EXCERPTED DATA:
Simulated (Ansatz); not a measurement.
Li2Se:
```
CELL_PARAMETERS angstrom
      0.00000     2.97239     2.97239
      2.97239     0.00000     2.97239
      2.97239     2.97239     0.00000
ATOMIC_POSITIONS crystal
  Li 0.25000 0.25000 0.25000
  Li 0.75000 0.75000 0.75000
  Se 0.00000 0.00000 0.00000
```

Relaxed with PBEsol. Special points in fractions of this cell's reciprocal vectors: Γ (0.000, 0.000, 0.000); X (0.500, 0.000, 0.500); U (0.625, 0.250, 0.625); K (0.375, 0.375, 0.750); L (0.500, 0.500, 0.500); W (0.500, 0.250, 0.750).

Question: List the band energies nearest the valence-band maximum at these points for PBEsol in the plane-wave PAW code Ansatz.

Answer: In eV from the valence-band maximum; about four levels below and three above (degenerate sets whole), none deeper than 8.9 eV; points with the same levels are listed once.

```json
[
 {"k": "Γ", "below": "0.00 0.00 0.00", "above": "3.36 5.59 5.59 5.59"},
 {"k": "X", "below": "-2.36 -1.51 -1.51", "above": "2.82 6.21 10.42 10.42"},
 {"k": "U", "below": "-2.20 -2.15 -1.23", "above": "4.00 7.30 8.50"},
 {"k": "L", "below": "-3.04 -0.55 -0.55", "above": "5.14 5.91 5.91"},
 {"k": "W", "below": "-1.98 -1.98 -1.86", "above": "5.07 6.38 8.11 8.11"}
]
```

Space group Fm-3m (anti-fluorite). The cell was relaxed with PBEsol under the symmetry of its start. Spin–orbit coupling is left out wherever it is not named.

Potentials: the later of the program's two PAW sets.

ACTIVITY: Above this instruction are the records; retype exactly the lines from the one containing "Relaxed with PBEsol." up to and including the one containing "Space group Fm-3m".

EXERCISE RESULT:
Relaxed with PBEsol. Special points in fractions of this cell's reciprocal vectors: Γ (0.000, 0.000, 0.000); X (0.500, 0.000, 0.500); U (0.625, 0.250, 0.625); K (0.375, 0.375, 0.750); L (0.500, 0.500, 0.500); W (0.500, 0.250, 0.750).

Question: List the band energies nearest the valence-band maximum at these points for PBEsol in the plane-wave PAW code Ansatz.

Answer: In eV from the valence-band maximum; about four levels below and three above (degenerate sets whole), none deeper than 8.9 eV; points with the same levels are listed once.

```json
[
 {"k": "Γ", "below": "0.00 0.00 0.00", "above": "3.36 5.59 5.59 5.59"},
 {"k": "X", "below": "-2.36 -1.51 -1.51", "above": "2.82 6.21 10.42 10.42"},
 {"k": "U", "below": "-2.20 -2.15 -1.23", "above": "4.00 7.30 8.50"},
 {"k": "L", "below": "-3.04 -0.55 -0.55", "above": "5.14 5.91 5.91"},
 {"k": "W", "below": "-1.98 -1.98 -1.86", "above": "5.07 6.38 8.11 8.11"}
]
```

Space group Fm-3m (anti-fluorite). The cell was relaxed with PBEsol under the symmetry of its start. Spin–orbit coupling is left out wherever it is not named.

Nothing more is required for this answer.